################

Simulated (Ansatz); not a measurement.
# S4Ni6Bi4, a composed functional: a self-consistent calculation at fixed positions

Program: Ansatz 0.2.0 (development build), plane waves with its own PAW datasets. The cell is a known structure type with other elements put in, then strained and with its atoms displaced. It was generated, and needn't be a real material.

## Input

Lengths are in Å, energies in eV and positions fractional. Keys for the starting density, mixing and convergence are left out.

################

Exactly as they stand, set down the lines from the top of the data through the line with "# S4Ni6Bi4, a".

Simulated (Ansatz); not a measurement.
# S4Ni6Bi4, a composed functional: a self-consistent calculation at fixed positions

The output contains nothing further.